--- EXERCISE ---
Give again, word for word, each line below starting at the one that contains "Question: What thermal" and ending at the one that contains "Question: Find the".

--- DATA UNDER STUDY ---
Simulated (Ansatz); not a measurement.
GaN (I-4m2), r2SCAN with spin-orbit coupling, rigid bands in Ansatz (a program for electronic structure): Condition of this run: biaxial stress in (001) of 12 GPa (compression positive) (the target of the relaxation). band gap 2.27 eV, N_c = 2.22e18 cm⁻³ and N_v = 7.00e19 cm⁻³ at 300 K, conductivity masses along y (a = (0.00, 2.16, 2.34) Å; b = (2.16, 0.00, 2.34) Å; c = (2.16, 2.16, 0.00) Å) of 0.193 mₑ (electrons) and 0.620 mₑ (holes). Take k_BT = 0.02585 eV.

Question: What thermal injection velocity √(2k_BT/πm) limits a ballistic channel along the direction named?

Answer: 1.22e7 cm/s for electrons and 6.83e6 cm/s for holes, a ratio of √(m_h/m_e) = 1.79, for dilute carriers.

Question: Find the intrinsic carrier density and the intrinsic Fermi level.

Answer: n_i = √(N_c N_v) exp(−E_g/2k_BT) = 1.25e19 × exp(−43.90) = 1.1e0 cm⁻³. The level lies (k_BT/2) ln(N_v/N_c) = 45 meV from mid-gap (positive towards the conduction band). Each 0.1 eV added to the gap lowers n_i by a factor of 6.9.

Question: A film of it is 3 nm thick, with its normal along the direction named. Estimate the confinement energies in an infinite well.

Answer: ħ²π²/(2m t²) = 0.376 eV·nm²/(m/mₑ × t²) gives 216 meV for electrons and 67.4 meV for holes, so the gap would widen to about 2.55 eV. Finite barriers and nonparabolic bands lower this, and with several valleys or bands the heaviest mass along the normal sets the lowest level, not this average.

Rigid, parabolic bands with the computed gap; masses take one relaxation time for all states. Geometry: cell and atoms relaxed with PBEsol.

--- ANSWER BOX ---
Question: What thermal injection velocity √(2k_BT/πm) limits a ballistic channel along the direction named?

Answer: 1.22e7 cm/s for electrons and 6.83e6 cm/s for holes, a ratio of √(m_h/m_e) = 1.79, for dilute carriers.

Question: Find the intrinsic carrier density and the intrinsic Fermi level.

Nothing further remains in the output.